RECORDS SHOWN:
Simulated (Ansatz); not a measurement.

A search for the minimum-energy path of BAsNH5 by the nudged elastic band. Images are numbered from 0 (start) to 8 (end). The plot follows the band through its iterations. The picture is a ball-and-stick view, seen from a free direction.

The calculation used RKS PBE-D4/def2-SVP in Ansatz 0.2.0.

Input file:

ASSIGNED TASK: Copy the lines of the data above exactly as written, beginning with the line containing "A search for" and ending with the line containing "The calculation used", and leave out all other lines.

ANSWER BOX:
A search for the minimum-energy path of BAsNH5 by the nudged elastic band. Images are numbered from 0 (start) to 8 (end). The plot follows the band through its iterations. The picture is a ball-and-stick view, seen from a free direction.

The calculation used RKS PBE-D4/def2-SVP in Ansatz 0.2.0.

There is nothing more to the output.